**Work request**
Word for word, please restate the lines from the beginning of the data through the line in which "Program: Ansatz 0.2.0" appears.

┄┄┄┄┄┄

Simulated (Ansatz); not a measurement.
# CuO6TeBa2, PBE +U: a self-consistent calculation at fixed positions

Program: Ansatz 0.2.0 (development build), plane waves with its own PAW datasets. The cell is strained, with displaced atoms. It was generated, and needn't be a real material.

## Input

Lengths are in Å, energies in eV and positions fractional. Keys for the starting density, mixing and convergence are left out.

┄┄┄┄┄┄

**Solution**
Simulated (Ansatz); not a measurement.
# CuO6TeBa2, PBE +U: a self-consistent calculation at fixed positions

Program: Ansatz 0.2.0 (development build), plane waves with its own PAW datasets. The cell is strained, with displaced atoms. It was generated, and needn't be a real material.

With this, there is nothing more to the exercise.